**** Data extracts ****

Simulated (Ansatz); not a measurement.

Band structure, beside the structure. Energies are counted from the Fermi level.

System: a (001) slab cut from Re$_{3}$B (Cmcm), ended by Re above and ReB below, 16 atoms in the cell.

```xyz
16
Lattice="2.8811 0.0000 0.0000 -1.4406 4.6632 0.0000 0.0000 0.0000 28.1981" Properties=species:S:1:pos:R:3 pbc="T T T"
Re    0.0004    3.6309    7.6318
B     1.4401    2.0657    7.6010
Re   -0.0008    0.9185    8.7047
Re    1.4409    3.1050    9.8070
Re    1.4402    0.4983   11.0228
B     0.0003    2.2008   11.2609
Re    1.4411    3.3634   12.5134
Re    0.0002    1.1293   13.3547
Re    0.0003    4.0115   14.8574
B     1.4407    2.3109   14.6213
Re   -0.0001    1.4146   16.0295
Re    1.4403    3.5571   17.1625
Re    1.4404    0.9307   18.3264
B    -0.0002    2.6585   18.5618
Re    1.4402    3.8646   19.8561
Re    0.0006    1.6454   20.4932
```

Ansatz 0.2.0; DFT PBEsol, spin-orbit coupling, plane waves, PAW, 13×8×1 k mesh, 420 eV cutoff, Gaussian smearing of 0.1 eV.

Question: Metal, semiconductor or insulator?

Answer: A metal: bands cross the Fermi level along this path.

****

* _Work task_
All that is wanted is a faithful reproduction of the line above with "Ansatz 0.2.0; DFT", the line with "Question: Metal, semiconductor or insulator?", and every line in between.

* _Your solution_
Ansatz 0.2.0; DFT PBEsol, spin-orbit coupling, plane waves, PAW, 13×8×1 k mesh, 420 eV cutoff, Gaussian smearing of 0.1 eV.

Question: Metal, semiconductor or insulator?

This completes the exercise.